**Given data:**
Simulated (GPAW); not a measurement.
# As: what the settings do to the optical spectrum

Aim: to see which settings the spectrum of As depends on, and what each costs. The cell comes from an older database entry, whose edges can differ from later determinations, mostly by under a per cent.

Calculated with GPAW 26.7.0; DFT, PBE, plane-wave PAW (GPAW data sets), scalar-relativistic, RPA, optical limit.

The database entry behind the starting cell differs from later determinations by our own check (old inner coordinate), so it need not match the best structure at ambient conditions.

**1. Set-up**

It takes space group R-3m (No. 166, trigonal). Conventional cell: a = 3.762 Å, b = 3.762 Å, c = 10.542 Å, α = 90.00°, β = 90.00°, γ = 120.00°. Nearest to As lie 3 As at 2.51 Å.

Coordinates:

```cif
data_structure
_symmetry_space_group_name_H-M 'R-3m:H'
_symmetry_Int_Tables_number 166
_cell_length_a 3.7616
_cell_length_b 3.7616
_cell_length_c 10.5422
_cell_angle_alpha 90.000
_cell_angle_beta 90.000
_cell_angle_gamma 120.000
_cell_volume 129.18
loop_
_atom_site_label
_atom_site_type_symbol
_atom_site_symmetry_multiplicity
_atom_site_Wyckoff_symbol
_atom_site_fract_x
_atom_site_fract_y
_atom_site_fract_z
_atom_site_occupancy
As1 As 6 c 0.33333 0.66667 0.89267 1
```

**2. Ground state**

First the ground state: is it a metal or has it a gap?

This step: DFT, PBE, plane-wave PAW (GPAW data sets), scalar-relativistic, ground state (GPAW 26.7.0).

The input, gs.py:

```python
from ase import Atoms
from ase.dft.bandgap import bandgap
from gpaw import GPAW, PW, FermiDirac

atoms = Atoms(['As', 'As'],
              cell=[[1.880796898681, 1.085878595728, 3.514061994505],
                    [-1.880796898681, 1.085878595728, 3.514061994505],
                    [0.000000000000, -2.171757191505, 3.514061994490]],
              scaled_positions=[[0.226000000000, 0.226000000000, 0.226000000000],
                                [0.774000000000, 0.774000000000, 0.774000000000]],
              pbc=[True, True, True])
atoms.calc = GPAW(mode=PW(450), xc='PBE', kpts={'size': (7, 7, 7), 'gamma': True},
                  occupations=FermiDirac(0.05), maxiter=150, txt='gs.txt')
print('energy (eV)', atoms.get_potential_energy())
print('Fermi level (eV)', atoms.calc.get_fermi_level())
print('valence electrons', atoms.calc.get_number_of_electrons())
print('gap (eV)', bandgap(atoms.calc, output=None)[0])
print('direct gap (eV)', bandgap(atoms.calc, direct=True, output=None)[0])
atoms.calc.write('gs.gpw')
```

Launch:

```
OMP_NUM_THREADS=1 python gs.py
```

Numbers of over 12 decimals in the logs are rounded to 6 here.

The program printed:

**Work request:** Give again, word for word, the records from their first line to the one with "Calculated with GPAW", and leave out all else.

**Exercise result:**
Simulated (GPAW); not a measurement.
# As: what the settings do to the optical spectrum

Aim: to see which settings the spectrum of As depends on, and what each costs. The cell comes from an older database entry, whose edges can differ from later determinations, mostly by under a per cent.

Calculated with GPAW 26.7.0; DFT, PBE, plane-wave PAW (GPAW data sets), scalar-relativistic, RPA, optical limit.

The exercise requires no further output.